- Opening Delimiter -
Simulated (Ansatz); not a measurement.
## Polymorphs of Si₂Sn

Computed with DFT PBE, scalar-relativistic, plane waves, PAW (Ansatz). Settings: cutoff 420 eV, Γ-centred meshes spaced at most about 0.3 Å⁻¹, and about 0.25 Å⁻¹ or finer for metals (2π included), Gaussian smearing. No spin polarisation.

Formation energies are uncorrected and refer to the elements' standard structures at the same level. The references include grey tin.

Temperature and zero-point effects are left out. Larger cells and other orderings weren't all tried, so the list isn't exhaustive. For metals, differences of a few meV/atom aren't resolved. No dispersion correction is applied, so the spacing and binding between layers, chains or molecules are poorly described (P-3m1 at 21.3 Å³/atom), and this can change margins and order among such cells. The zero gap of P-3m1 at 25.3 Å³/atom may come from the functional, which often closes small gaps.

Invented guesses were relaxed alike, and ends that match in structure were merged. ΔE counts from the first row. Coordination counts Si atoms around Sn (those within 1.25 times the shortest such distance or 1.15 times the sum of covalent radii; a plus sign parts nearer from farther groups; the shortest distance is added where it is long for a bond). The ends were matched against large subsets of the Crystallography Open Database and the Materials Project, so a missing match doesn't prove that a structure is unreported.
- Closing Delimiter -

Everything above from the line containing "Computed with DFT" through the line containing "Temperature and zero-point" must be copied exactly. Nothing outside that range belongs in the answer.

Computed with DFT PBE, scalar-relativistic, plane waves, PAW (Ansatz). Settings: cutoff 420 eV, Γ-centred meshes spaced at most about 0.3 Å⁻¹, and about 0.25 Å⁻¹ or finer for metals (2π included), Gaussian smearing. No spin polarisation.

Formation energies are uncorrected and refer to the elements' standard structures at the same level. The references include grey tin.

Temperature and zero-point effects are left out. Larger cells and other orderings weren't all tried, so the list isn't exhaustive. For metals, differences of a few meV/atom aren't resolved. No dispersion correction is applied, so the spacing and binding between layers, chains or molecules are poorly described (P-3m1 at 21.3 Å³/atom), and this can change margins and order among such cells. The zero gap of P-3m1 at 25.3 Å³/atom may come from the functional, which often closes small gaps.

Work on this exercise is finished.